Through the line that contains "Ansatz 0.2.0 |", return the data below exactly, starting at its first line; leave the rest out.

━━━━━━━━━━━━━━━━━━━━

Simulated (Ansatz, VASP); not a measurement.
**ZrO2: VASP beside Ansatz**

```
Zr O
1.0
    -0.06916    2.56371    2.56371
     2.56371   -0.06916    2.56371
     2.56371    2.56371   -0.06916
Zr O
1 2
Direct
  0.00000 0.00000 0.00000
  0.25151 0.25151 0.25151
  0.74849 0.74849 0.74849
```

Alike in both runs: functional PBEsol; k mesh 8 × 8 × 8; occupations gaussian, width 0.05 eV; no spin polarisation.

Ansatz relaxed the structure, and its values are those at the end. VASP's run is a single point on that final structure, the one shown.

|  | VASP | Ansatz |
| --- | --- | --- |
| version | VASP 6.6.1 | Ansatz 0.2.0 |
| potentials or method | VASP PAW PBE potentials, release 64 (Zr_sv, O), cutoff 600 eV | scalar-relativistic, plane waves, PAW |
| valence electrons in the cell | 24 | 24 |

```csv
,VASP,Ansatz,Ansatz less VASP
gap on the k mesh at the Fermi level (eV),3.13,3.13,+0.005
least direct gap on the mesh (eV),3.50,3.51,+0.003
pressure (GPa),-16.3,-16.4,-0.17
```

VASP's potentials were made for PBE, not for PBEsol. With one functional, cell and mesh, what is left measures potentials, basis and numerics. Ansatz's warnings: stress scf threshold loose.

━━━━━━━━━━━━━━━━━━━━

**ANSWER BOX**
Simulated (Ansatz, VASP); not a measurement.
**ZrO2: VASP beside Ansatz**

```
Zr O
1.0
    -0.06916    2.56371    2.56371
     2.56371   -0.06916    2.56371
     2.56371    2.56371   -0.06916
Zr O
1 2
Direct
  0.00000 0.00000 0.00000
  0.25151 0.25151 0.25151
  0.74849 0.74849 0.74849
```

Alike in both runs: functional PBEsol; k mesh 8 × 8 × 8; occupations gaussian, width 0.05 eV; no spin polarisation.

Ansatz relaxed the structure, and its values are those at the end. VASP's run is a single point on that final structure, the one shown.

|  | VASP | Ansatz |
| --- | --- | --- |
| version | VASP 6.6.1 | Ansatz 0.2.0 |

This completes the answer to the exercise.